Assigned task. The expected answer holds every line from the first line of the data below through the line containing "The sums over", exactly as written, and no other line.

Information shown.

- - -

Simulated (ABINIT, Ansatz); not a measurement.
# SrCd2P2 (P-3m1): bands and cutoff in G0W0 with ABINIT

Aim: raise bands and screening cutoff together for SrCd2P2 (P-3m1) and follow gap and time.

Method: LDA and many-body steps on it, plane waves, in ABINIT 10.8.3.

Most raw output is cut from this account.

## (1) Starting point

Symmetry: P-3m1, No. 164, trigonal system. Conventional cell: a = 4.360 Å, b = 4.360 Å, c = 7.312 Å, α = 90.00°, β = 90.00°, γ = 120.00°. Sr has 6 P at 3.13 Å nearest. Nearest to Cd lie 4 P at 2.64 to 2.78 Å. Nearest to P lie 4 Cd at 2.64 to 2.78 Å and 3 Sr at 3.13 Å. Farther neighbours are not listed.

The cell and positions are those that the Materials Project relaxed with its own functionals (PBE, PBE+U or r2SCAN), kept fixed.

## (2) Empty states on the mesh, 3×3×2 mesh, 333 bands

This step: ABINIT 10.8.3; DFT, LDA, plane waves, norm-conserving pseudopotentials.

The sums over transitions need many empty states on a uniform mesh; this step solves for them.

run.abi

- - -

Answer section.
Simulated (ABINIT, Ansatz); not a measurement.
# SrCd2P2 (P-3m1): bands and cutoff in G0W0 with ABINIT

Aim: raise bands and screening cutoff together for SrCd2P2 (P-3m1) and follow gap and time.

Method: LDA and many-body steps on it, plane waves, in ABINIT 10.8.3.

Most raw output is cut from this account.

## (1) Starting point

Symmetry: P-3m1, No. 164, trigonal system. Conventional cell: a = 4.360 Å, b = 4.360 Å, c = 7.312 Å, α = 90.00°, β = 90.00°, γ = 120.00°. Sr has 6 P at 3.13 Å nearest. Nearest to Cd lie 4 P at 2.64 to 2.78 Å. Nearest to P lie 4 Cd at 2.64 to 2.78 Å and 3 Sr at 3.13 Å. Farther neighbours are not listed.

The cell and positions are those that the Materials Project relaxed with its own functionals (PBE, PBE+U or r2SCAN), kept fixed.

## (2) Empty states on the mesh, 3×3×2 mesh, 333 bands

This step: ABINIT 10.8.3; DFT, LDA, plane waves, norm-conserving pseudopotentials.

The sums over transitions need many empty states on a uniform mesh; this step solves for them.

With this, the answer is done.